BRIEF:
Would you copy the material below word for word, beginning with its first line and ending with the line that contains "What does the picture show?"?

EXCERPTED DATA:
# # #

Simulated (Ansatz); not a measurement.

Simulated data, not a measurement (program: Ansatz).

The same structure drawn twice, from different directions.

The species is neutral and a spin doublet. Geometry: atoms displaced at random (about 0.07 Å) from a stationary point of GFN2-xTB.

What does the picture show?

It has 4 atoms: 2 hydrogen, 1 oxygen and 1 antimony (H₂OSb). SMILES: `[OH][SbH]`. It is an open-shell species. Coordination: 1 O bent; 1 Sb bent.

# # #

YOUR RESPONSE:
Simulated (Ansatz); not a measurement.

Simulated data, not a measurement (program: Ansatz).

The same structure drawn twice, from different directions.

The species is neutral and a spin doublet. Geometry: atoms displaced at random (about 0.07 Å) from a stationary point of GFN2-xTB.

What does the picture show?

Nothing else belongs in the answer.